RECORDED DATA:
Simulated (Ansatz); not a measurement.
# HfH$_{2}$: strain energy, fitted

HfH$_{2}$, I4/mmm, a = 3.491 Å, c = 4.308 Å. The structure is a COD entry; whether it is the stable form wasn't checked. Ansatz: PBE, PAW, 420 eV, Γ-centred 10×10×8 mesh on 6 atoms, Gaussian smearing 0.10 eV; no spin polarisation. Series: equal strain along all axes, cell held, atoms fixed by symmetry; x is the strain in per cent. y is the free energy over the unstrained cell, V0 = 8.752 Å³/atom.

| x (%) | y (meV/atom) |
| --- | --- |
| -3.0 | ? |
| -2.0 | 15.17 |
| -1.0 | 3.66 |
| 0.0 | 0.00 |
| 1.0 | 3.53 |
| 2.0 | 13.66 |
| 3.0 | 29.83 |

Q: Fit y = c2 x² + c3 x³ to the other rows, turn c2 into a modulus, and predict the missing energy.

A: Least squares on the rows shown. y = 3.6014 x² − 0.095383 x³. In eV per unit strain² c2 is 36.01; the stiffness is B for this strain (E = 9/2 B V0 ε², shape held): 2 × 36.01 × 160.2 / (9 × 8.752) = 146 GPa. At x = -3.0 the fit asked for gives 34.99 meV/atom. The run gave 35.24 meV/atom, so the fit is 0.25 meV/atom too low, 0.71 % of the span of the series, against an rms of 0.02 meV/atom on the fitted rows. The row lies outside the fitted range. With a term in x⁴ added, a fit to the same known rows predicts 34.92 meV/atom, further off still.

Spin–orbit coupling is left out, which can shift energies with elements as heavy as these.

WORK ORDER:
Once you have read the records above, please copy them out exactly.

RESPONSE:
Simulated (Ansatz); not a measurement.
# HfH$_{2}$: strain energy, fitted

HfH$_{2}$, I4/mmm, a = 3.491 Å, c = 4.308 Å. The structure is a COD entry; whether it is the stable form wasn't checked. Ansatz: PBE, PAW, 420 eV, Γ-centred 10×10×8 mesh on 6 atoms, Gaussian smearing 0.10 eV; no spin polarisation. Series: equal strain along all axes, cell held, atoms fixed by symmetry; x is the strain in per cent. y is the free energy over the unstrained cell, V0 = 8.752 Å³/atom.

| x (%) | y (meV/atom) |
| --- | --- |
| -3.0 | ? |
| -2.0 | 15.17 |
| -1.0 | 3.66 |
| 0.0 | 0.00 |
| 1.0 | 3.53 |
| 2.0 | 13.66 |
| 3.0 | 29.83 |

Q: Fit y = c2 x² + c3 x³ to the other rows, turn c2 into a modulus, and predict the missing energy.

A: Least squares on the rows shown. y = 3.6014 x² − 0.095383 x³. In eV per unit strain² c2 is 36.01; the stiffness is B for this strain (E = 9/2 B V0 ε², shape held): 2 × 36.01 × 160.2 / (9 × 8.752) = 146 GPa. At x = -3.0 the fit asked for gives 34.99 meV/atom. The run gave 35.24 meV/atom, so the fit is 0.25 meV/atom too low, 0.71 % of the span of the series, against an rms of 0.02 meV/atom on the fitted rows. The row lies outside the fitted range. With a term in x⁴ added, a fit to the same known rows predicts 34.92 meV/atom, further off still.

Spin–orbit coupling is left out, which can shift energies with elements as heavy as these.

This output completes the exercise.